RECORDS SUPPLIED:
****************************************
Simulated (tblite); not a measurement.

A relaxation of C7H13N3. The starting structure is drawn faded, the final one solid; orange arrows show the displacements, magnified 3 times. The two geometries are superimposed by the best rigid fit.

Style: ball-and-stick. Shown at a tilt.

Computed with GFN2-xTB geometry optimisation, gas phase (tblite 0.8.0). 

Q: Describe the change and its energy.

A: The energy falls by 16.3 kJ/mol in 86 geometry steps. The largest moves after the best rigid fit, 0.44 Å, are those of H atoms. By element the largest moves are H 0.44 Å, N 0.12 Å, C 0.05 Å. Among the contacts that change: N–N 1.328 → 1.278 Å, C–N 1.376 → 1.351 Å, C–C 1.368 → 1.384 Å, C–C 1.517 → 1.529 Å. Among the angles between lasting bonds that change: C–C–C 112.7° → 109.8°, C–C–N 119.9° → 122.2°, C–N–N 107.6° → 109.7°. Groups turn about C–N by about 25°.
****************************************

WORK INSTRUCTION: Each record above needs to be set down again, word for word.

TASK SOLUTION:
Simulated (tblite); not a measurement.

A relaxation of C7H13N3. The starting structure is drawn faded, the final one solid; orange arrows show the displacements, magnified 3 times. The two geometries are superimposed by the best rigid fit.

Style: ball-and-stick. Shown at a tilt.

Computed with GFN2-xTB geometry optimisation, gas phase (tblite 0.8.0). 

Q: Describe the change and its energy.

A: The energy falls by 16.3 kJ/mol in 86 geometry steps. The largest moves after the best rigid fit, 0.44 Å, are those of H atoms. By element the largest moves are H 0.44 Å, N 0.12 Å, C 0.05 Å. Among the contacts that change: N–N 1.328 → 1.278 Å, C–N 1.376 → 1.351 Å, C–C 1.368 → 1.384 Å, C–C 1.517 → 1.529 Å. Among the angles between lasting bonds that change: C–C–C 112.7° → 109.8°, C–C–N 119.9° → 122.2°, C–N–N 107.6° → 109.7°. Groups turn about C–N by about 25°.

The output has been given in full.